===== LISTED RECORDS
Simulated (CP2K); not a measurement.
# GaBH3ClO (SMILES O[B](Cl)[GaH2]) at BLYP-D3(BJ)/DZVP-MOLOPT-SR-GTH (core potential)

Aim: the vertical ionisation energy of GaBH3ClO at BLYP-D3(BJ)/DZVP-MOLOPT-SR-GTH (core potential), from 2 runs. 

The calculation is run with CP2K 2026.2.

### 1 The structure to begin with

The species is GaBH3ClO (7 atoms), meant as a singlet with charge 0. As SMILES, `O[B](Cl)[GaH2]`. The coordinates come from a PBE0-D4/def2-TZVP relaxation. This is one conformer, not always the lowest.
==========

(REQUIREMENT) An exact copy of all the records is what is needed here.

(TASK RESPONSE)
Simulated (CP2K); not a measurement.
# GaBH3ClO (SMILES O[B](Cl)[GaH2]) at BLYP-D3(BJ)/DZVP-MOLOPT-SR-GTH (core potential)

Aim: the vertical ionisation energy of GaBH3ClO at BLYP-D3(BJ)/DZVP-MOLOPT-SR-GTH (core potential), from 2 runs. 

The calculation is run with CP2K 2026.2.

### 1 The structure to begin with

The species is GaBH3ClO (7 atoms), meant as a singlet with charge 0. As SMILES, `O[B](Cl)[GaH2]`. The coordinates come from a PBE0-D4/def2-TZVP relaxation. This is one conformer, not always the lowest.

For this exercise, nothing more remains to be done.